Exercise. Retype the records that come next, word for word.

Dataset entries.
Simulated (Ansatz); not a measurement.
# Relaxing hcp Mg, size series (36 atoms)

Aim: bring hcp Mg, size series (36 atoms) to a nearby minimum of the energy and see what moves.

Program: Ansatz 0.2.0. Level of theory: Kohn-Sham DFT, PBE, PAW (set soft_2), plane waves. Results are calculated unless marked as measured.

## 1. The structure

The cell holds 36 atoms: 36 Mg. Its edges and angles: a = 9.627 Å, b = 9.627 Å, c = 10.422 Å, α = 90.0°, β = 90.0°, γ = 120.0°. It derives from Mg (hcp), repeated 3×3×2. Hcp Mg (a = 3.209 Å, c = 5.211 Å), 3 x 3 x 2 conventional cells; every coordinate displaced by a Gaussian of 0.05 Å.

Task output.
Simulated (Ansatz); not a measurement.
# Relaxing hcp Mg, size series (36 atoms)

Aim: bring hcp Mg, size series (36 atoms) to a nearby minimum of the energy and see what moves.

Program: Ansatz 0.2.0. Level of theory: Kohn-Sham DFT, PBE, PAW (set soft_2), plane waves. Results are calculated unless marked as measured.

## 1. The structure

The cell holds 36 atoms: 36 Mg. Its edges and angles: a = 9.627 Å, b = 9.627 Å, c = 10.422 Å, α = 90.0°, β = 90.0°, γ = 120.0°. It derives from Mg (hcp), repeated 3×3×2. Hcp Mg (a = 3.209 Å, c = 5.211 Å), 3 x 3 x 2 conventional cells; every coordinate displaced by a Gaussian of 0.05 Å.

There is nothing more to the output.